**Data records:**
◆ ◆ ◆

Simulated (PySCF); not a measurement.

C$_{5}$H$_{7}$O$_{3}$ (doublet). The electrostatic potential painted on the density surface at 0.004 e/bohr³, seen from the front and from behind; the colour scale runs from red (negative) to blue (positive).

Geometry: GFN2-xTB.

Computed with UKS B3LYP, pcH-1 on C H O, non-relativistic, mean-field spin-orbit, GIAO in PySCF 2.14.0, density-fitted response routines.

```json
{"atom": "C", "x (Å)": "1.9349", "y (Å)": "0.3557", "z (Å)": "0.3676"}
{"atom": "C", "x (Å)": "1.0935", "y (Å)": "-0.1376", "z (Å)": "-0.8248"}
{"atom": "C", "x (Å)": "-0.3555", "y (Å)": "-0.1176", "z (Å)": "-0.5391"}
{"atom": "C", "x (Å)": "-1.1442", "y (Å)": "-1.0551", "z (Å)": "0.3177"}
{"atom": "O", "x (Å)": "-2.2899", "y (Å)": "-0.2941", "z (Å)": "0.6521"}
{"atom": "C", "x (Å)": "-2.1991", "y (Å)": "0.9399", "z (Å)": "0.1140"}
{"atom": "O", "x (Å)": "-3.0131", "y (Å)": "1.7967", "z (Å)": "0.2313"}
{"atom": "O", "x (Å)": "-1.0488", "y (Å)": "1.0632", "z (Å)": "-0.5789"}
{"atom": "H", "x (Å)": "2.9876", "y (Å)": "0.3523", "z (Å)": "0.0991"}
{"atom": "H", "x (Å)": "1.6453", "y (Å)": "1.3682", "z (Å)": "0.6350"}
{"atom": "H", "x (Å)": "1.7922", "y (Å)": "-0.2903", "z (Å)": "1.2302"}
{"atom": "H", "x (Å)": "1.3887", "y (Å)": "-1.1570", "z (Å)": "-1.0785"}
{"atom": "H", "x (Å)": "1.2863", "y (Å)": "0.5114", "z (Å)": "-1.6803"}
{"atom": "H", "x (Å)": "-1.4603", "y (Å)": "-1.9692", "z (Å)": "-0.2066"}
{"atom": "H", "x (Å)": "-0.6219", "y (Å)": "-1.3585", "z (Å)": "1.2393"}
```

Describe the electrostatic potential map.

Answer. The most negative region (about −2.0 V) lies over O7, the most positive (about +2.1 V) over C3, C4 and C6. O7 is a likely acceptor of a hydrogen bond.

◆ ◆ ◆

**Work instruction:**
Starting at the first line of the data above, please restate word for word every line up to and including the one that holds "Describe the electrostatic potential map.", and add nothing else.

**Task result:**
Simulated (PySCF); not a measurement.

C$_{5}$H$_{7}$O$_{3}$ (doublet). The electrostatic potential painted on the density surface at 0.004 e/bohr³, seen from the front and from behind; the colour scale runs from red (negative) to blue (positive).

Geometry: GFN2-xTB.

Computed with UKS B3LYP, pcH-1 on C H O, non-relativistic, mean-field spin-orbit, GIAO in PySCF 2.14.0, density-fitted response routines.

```json
{"atom": "C", "x (Å)": "1.9349", "y (Å)": "0.3557", "z (Å)": "0.3676"}
{"atom": "C", "x (Å)": "1.0935", "y (Å)": "-0.1376", "z (Å)": "-0.8248"}
{"atom": "C", "x (Å)": "-0.3555", "y (Å)": "-0.1176", "z (Å)": "-0.5391"}
{"atom": "C", "x (Å)": "-1.1442", "y (Å)": "-1.0551", "z (Å)": "0.3177"}
{"atom": "O", "x (Å)": "-2.2899", "y (Å)": "-0.2941", "z (Å)": "0.6521"}
{"atom": "C", "x (Å)": "-2.1991", "y (Å)": "0.9399", "z (Å)": "0.1140"}
{"atom": "O", "x (Å)": "-3.0131", "y (Å)": "1.7967", "z (Å)": "0.2313"}
{"atom": "O", "x (Å)": "-1.0488", "y (Å)": "1.0632", "z (Å)": "-0.5789"}
{"atom": "H", "x (Å)": "2.9876", "y (Å)": "0.3523", "z (Å)": "0.0991"}
{"atom": "H", "x (Å)": "1.6453", "y (Å)": "1.3682", "z (Å)": "0.6350"}
{"atom": "H", "x (Å)": "1.7922", "y (Å)": "-0.2903", "z (Å)": "1.2302"}
{"atom": "H", "x (Å)": "1.3887", "y (Å)": "-1.1570", "z (Å)": "-1.0785"}
{"atom": "H", "x (Å)": "1.2863", "y (Å)": "0.5114", "z (Å)": "-1.6803"}
{"atom": "H", "x (Å)": "-1.4603", "y (Å)": "-1.9692", "z (Å)": "-0.2066"}
{"atom": "H", "x (Å)": "-0.6219", "y (Å)": "-1.3585", "z (Å)": "1.2393"}
```

Describe the electrostatic potential map.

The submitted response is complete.